_WORK TASK_:
Only the lines from the top of the data through the line containing "Q: How are the neighbours of atom 1 arranged?" should be duplicated, exactly as they appear.

_GIVEN INFORMATION_:
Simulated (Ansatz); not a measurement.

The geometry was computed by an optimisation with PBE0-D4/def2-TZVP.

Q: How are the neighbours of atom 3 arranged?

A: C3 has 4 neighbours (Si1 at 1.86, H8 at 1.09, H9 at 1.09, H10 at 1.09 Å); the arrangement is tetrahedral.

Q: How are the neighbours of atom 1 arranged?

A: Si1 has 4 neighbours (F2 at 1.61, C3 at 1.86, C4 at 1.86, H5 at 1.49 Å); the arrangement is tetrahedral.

_EXERCISE ANSWER_:
Simulated (Ansatz); not a measurement.

The geometry was computed by an optimisation with PBE0-D4/def2-TZVP.

Q: How are the neighbours of atom 3 arranged?

A: C3 has 4 neighbours (Si1 at 1.86, H8 at 1.09, H9 at 1.09, H10 at 1.09 Å); the arrangement is tetrahedral.

Q: How are the neighbours of atom 1 arranged?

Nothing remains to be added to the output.